*-*-*

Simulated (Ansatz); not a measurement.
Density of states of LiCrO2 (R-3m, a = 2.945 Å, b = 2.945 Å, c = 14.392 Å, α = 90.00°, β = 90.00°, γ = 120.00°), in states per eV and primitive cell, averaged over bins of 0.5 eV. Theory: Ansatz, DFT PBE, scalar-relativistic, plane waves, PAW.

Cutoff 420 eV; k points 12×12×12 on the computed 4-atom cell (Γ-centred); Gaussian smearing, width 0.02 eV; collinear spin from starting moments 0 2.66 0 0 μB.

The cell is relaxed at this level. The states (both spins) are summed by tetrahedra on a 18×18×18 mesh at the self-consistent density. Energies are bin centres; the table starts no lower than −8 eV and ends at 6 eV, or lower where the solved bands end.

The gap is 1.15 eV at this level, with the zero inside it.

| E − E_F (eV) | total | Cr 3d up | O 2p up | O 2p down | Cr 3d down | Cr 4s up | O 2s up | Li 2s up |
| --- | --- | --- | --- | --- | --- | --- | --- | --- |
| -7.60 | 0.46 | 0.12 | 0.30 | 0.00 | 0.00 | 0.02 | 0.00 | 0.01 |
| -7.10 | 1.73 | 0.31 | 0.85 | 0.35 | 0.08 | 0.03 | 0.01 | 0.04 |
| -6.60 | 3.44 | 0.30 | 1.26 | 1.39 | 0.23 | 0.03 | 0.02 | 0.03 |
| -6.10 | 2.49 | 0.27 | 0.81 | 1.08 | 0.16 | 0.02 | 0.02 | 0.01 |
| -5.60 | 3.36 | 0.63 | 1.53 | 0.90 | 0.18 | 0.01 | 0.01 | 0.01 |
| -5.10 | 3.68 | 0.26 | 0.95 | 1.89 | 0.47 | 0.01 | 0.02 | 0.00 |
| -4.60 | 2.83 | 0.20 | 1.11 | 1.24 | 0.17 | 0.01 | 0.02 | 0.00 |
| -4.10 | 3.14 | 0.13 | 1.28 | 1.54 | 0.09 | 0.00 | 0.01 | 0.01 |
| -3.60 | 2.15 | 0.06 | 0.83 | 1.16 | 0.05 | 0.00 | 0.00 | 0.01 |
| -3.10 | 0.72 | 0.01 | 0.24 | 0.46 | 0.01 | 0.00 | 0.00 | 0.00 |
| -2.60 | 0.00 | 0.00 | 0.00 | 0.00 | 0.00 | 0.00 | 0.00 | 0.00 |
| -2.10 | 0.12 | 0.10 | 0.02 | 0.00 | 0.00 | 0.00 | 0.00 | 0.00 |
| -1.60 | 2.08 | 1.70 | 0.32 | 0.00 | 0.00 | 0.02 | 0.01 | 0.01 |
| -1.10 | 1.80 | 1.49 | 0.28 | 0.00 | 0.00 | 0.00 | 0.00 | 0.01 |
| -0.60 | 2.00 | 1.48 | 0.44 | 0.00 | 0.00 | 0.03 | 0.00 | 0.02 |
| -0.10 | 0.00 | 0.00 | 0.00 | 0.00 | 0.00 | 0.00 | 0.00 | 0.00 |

*-*-*

_WORK REQUEST_. What do the lines of the material read, from the first through the line with "0.01 | 0.00 | 0.00 | 0.00 |"? Transcribe them exactly and stop there.

_TASK OUTPUT_.
Simulated (Ansatz); not a measurement.
Density of states of LiCrO2 (R-3m, a = 2.945 Å, b = 2.945 Å, c = 14.392 Å, α = 90.00°, β = 90.00°, γ = 120.00°), in states per eV and primitive cell, averaged over bins of 0.5 eV. Theory: Ansatz, DFT PBE, scalar-relativistic, plane waves, PAW.

Cutoff 420 eV; k points 12×12×12 on the computed 4-atom cell (Γ-centred); Gaussian smearing, width 0.02 eV; collinear spin from starting moments 0 2.66 0 0 μB.

The cell is relaxed at this level. The states (both spins) are summed by tetrahedra on a 18×18×18 mesh at the self-consistent density. Energies are bin centres; the table starts no lower than −8 eV and ends at 6 eV, or lower where the solved bands end.

The gap is 1.15 eV at this level, with the zero inside it.

| E − E_F (eV) | total | Cr 3d up | O 2p up | O 2p down | Cr 3d down | Cr 4s up | O 2s up | Li 2s up |
| --- | --- | --- | --- | --- | --- | --- | --- | --- |
| -7.60 | 0.46 | 0.12 | 0.30 | 0.00 | 0.00 | 0.02 | 0.00 | 0.01 |
| -7.10 | 1.73 | 0.31 | 0.85 | 0.35 | 0.08 | 0.03 | 0.01 | 0.04 |
| -6.60 | 3.44 | 0.30 | 1.26 | 1.39 | 0.23 | 0.03 | 0.02 | 0.03 |
| -6.10 | 2.49 | 0.27 | 0.81 | 1.08 | 0.16 | 0.02 | 0.02 | 0.01 |
| -5.60 | 3.36 | 0.63 | 1.53 | 0.90 | 0.18 | 0.01 | 0.01 | 0.01 |
| -5.10 | 3.68 | 0.26 | 0.95 | 1.89 | 0.47 | 0.01 | 0.02 | 0.00 |
| -4.60 | 2.83 | 0.20 | 1.11 | 1.24 | 0.17 | 0.01 | 0.02 | 0.00 |
| -4.10 | 3.14 | 0.13 | 1.28 | 1.54 | 0.09 | 0.00 | 0.01 | 0.01 |
| -3.60 | 2.15 | 0.06 | 0.83 | 1.16 | 0.05 | 0.00 | 0.00 | 0.01 |
| -3.10 | 0.72 | 0.01 | 0.24 | 0.46 | 0.01 | 0.00 | 0.00 | 0.00 |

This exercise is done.